*Assignment*. Give every line of the listing back, exactly as written.

*Entries supplied*.
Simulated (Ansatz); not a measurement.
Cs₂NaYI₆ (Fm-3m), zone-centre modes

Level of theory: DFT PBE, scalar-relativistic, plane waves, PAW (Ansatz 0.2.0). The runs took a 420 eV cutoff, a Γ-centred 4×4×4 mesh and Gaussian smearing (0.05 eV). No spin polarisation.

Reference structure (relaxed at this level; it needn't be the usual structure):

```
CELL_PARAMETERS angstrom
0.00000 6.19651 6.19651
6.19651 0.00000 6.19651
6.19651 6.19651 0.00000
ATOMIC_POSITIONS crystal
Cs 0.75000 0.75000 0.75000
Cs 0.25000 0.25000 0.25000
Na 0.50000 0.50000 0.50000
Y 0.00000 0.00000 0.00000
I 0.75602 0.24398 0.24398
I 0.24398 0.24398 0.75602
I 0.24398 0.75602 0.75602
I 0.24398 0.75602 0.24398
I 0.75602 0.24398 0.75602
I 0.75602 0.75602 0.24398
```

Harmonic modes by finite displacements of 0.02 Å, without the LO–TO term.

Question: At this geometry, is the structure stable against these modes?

*Solution*.
Simulated (Ansatz); not a measurement.
Cs₂NaYI₆ (Fm-3m), zone-centre modes

Level of theory: DFT PBE, scalar-relativistic, plane waves, PAW (Ansatz 0.2.0). The runs took a 420 eV cutoff, a Γ-centred 4×4×4 mesh and Gaussian smearing (0.05 eV). No spin polarisation.

Reference structure (relaxed at this level; it needn't be the usual structure):

```
CELL_PARAMETERS angstrom
0.00000 6.19651 6.19651
6.19651 0.00000 6.19651
6.19651 6.19651 0.00000
ATOMIC_POSITIONS crystal
Cs 0.75000 0.75000 0.75000
Cs 0.25000 0.25000 0.25000
Na 0.50000 0.50000 0.50000
Y 0.00000 0.00000 0.00000
I 0.75602 0.24398 0.24398
I 0.24398 0.24398 0.75602
I 0.24398 0.75602 0.75602
I 0.24398 0.75602 0.24398
I 0.75602 0.24398 0.75602
I 0.75602 0.75602 0.24398
```

Harmonic modes by finite displacements of 0.02 Å, without the LO–TO term.

Question: At this geometry, is the structure stable against these modes?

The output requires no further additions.